* _WORK REQUEST_: Using the records below, give again exactly the lines from the line that contains "## 1. The molecule" through the line that contains "## 2. Energy and gradient at HF/STO-3G", both ends included, and only those.

═══ RAW DATA
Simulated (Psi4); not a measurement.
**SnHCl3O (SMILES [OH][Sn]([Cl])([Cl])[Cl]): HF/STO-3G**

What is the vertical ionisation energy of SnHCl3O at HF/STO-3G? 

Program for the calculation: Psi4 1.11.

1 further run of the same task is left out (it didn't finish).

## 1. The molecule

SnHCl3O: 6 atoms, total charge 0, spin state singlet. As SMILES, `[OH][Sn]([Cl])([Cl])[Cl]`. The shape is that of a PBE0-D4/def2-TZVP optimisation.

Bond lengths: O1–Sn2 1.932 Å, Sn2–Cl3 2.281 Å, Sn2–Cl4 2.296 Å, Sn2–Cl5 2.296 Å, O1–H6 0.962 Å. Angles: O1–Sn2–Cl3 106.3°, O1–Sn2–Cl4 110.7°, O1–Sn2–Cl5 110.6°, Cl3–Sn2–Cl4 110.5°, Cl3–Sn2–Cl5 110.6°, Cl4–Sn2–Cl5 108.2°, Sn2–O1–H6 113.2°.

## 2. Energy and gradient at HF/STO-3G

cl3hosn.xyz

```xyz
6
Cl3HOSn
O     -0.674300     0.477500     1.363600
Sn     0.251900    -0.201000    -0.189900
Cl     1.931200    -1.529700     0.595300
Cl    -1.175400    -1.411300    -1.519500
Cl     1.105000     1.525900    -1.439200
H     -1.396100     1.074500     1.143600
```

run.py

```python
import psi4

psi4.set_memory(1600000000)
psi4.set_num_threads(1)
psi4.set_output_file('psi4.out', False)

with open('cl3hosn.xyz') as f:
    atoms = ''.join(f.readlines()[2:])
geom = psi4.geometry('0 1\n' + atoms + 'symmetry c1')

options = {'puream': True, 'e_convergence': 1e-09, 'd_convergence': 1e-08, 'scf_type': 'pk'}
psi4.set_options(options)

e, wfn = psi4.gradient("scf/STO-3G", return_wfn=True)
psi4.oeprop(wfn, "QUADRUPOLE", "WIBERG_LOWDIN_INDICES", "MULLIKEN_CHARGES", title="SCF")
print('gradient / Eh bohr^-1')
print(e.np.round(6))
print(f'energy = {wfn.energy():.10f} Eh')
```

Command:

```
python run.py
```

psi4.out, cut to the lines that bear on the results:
══════

* _EXERCISE SOLUTION_:
## 1. The molecule

SnHCl3O: 6 atoms, total charge 0, spin state singlet. As SMILES, `[OH][Sn]([Cl])([Cl])[Cl]`. The shape is that of a PBE0-D4/def2-TZVP optimisation.

Bond lengths: O1–Sn2 1.932 Å, Sn2–Cl3 2.281 Å, Sn2–Cl4 2.296 Å, Sn2–Cl5 2.296 Å, O1–H6 0.962 Å. Angles: O1–Sn2–Cl3 106.3°, O1–Sn2–Cl4 110.7°, O1–Sn2–Cl5 110.6°, Cl3–Sn2–Cl4 110.5°, Cl3–Sn2–Cl5 110.6°, Cl4–Sn2–Cl5 108.2°, Sn2–O1–H6 113.2°.

## 2. Energy and gradient at HF/STO-3G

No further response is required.